------------------------

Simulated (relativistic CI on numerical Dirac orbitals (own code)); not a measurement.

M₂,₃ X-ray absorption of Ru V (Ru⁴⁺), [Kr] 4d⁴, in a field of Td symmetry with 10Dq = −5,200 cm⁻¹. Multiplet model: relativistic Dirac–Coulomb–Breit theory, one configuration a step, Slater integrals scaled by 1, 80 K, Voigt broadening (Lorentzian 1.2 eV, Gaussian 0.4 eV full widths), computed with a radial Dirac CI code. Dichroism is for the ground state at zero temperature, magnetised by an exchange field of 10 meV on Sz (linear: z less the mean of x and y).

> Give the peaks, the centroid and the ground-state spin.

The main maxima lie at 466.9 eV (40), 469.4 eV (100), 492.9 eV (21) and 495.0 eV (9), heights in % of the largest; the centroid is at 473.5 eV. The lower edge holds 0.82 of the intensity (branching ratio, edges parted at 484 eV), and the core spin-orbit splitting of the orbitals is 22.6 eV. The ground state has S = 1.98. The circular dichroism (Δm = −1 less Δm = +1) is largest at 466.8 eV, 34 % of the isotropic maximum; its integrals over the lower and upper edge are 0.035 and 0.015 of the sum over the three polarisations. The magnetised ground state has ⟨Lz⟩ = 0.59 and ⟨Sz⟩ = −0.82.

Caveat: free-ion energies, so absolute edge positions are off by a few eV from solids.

------------------------

Task item –
Could you restate word for word the lines above from the one containing "the ground-state spin." through the one containing "The main maxima", both included, and nothing else?

Response area –
> Give the peaks, the centroid and the ground-state spin.

The main maxima lie at 466.9 eV (40), 469.4 eV (100), 492.9 eV (21) and 495.0 eV (9), heights in % of the largest; the centroid is at 473.5 eV. The lower edge holds 0.82 of the intensity (branching ratio, edges parted at 484 eV), and the core spin-orbit splitting of the orbitals is 22.6 eV. The ground state has S = 1.98. The circular dichroism (Δm = −1 less Δm = +1) is largest at 466.8 eV, 34 % of the isotropic maximum; its integrals over the lower and upper edge are 0.035 and 0.015 of the sum over the three polarisations. The magnetised ground state has ⟨Lz⟩ = 0.59 and ⟨Sz⟩ = −0.82.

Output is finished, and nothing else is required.